^^^^

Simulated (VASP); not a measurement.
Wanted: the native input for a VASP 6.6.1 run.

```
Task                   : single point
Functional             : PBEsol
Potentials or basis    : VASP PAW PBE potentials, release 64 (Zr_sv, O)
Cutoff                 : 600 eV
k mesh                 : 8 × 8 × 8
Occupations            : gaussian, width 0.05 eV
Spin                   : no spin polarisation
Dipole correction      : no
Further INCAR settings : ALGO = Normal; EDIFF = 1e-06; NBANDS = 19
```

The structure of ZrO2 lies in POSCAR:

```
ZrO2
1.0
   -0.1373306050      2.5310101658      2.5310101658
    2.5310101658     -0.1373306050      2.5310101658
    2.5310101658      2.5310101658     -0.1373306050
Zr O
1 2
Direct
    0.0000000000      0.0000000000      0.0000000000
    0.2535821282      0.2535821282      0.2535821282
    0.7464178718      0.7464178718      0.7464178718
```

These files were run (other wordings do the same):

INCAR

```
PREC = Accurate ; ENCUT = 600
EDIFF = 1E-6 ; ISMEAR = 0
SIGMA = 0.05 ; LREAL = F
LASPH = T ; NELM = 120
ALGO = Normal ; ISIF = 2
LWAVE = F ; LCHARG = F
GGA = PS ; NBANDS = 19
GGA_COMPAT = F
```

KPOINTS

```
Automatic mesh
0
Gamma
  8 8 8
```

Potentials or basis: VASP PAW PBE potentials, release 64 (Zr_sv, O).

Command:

^^^^

Write out the records shown above, exactly as they appear.

Simulated (VASP); not a measurement.
Wanted: the native input for a VASP 6.6.1 run.

```
Task                   : single point
Functional             : PBEsol
Potentials or basis    : VASP PAW PBE potentials, release 64 (Zr_sv, O)
Cutoff                 : 600 eV
k mesh                 : 8 × 8 × 8
Occupations            : gaussian, width 0.05 eV
Spin                   : no spin polarisation
Dipole correction      : no
Further INCAR settings : ALGO = Normal; EDIFF = 1e-06; NBANDS = 19
```

The structure of ZrO2 lies in POSCAR:

```
ZrO2
1.0
   -0.1373306050      2.5310101658      2.5310101658
    2.5310101658     -0.1373306050      2.5310101658
    2.5310101658      2.5310101658     -0.1373306050
Zr O
1 2
Direct
    0.0000000000      0.0000000000      0.0000000000
    0.2535821282      0.2535821282      0.2535821282
    0.7464178718      0.7464178718      0.7464178718
```

These files were run (other wordings do the same):

INCAR

```
PREC = Accurate ; ENCUT = 600
EDIFF = 1E-6 ; ISMEAR = 0
SIGMA = 0.05 ; LREAL = F
LASPH = T ; NELM = 120
ALGO = Normal ; ISIF = 2
LWAVE = F ; LCHARG = F
GGA = PS ; NBANDS = 19
GGA_COMPAT = F
```

KPOINTS

```
Automatic mesh
0
Gamma
  8 8 8
```

Potentials or basis: VASP PAW PBE potentials, release 64 (Zr_sv, O).

Command:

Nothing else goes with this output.